BRIEF: Write out all the data again, exactly as shown.

+++

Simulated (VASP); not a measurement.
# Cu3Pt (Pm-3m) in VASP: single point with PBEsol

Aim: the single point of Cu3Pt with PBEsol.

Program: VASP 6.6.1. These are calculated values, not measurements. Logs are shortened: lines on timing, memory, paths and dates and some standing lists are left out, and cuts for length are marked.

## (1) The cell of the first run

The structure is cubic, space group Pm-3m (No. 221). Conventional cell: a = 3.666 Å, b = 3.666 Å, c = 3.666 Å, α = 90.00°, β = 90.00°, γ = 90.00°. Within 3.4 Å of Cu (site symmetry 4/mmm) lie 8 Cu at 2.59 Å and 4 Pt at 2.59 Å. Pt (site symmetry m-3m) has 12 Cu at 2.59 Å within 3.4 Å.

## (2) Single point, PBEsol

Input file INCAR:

+++

YOUR RESPONSE:
Simulated (VASP); not a measurement.
# Cu3Pt (Pm-3m) in VASP: single point with PBEsol

Aim: the single point of Cu3Pt with PBEsol.

Program: VASP 6.6.1. These are calculated values, not measurements. Logs are shortened: lines on timing, memory, paths and dates and some standing lists are left out, and cuts for length are marked.

## (1) The cell of the first run

The structure is cubic, space group Pm-3m (No. 221). Conventional cell: a = 3.666 Å, b = 3.666 Å, c = 3.666 Å, α = 90.00°, β = 90.00°, γ = 90.00°. Within 3.4 Å of Cu (site symmetry 4/mmm) lie 8 Cu at 2.59 Å and 4 Pt at 2.59 Å. Pt (site symmetry m-3m) has 12 Cu at 2.59 Å within 3.4 Å.

## (2) Single point, PBEsol

Input file INCAR:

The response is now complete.